▸ **RECORDED INFORMATION**
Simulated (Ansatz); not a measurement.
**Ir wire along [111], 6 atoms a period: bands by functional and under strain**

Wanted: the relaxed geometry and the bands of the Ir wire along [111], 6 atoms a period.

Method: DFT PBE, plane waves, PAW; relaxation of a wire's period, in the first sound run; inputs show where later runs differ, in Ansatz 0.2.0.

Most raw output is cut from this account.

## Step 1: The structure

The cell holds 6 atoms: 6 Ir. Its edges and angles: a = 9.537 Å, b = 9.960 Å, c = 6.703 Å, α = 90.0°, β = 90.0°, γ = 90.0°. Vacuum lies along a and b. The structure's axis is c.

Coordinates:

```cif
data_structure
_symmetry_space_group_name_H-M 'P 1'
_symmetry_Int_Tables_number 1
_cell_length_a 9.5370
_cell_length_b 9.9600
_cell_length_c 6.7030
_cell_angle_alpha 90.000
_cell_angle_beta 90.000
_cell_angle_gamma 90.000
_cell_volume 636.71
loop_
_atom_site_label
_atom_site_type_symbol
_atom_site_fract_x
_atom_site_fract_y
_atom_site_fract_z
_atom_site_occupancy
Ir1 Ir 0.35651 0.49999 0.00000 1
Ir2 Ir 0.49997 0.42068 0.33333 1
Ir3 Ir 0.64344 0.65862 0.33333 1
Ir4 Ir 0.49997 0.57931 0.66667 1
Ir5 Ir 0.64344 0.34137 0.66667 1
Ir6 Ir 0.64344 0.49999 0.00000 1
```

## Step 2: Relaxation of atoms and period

▸ **WORK ORDER**
When you answer, output all of the material exactly as it appears above.

▸ **EXERCISE SOLUTION**
Simulated (Ansatz); not a measurement.
**Ir wire along [111], 6 atoms a period: bands by functional and under strain**

Wanted: the relaxed geometry and the bands of the Ir wire along [111], 6 atoms a period.

Method: DFT PBE, plane waves, PAW; relaxation of a wire's period, in the first sound run; inputs show where later runs differ, in Ansatz 0.2.0.

Most raw output is cut from this account.

## Step 1: The structure

The cell holds 6 atoms: 6 Ir. Its edges and angles: a = 9.537 Å, b = 9.960 Å, c = 6.703 Å, α = 90.0°, β = 90.0°, γ = 90.0°. Vacuum lies along a and b. The structure's axis is c.

Coordinates:

```cif
data_structure
_symmetry_space_group_name_H-M 'P 1'
_symmetry_Int_Tables_number 1
_cell_length_a 9.5370
_cell_length_b 9.9600
_cell_length_c 6.7030
_cell_angle_alpha 90.000
_cell_angle_beta 90.000
_cell_angle_gamma 90.000
_cell_volume 636.71
loop_
_atom_site_label
_atom_site_type_symbol
_atom_site_fract_x
_atom_site_fract_y
_atom_site_fract_z
_atom_site_occupancy
Ir1 Ir 0.35651 0.49999 0.00000 1
Ir2 Ir 0.49997 0.42068 0.33333 1
Ir3 Ir 0.64344 0.65862 0.33333 1
Ir4 Ir 0.49997 0.57931 0.66667 1
Ir5 Ir 0.64344 0.34137 0.66667 1
Ir6 Ir 0.64344 0.49999 0.00000 1
```

## Step 2: Relaxation of atoms and period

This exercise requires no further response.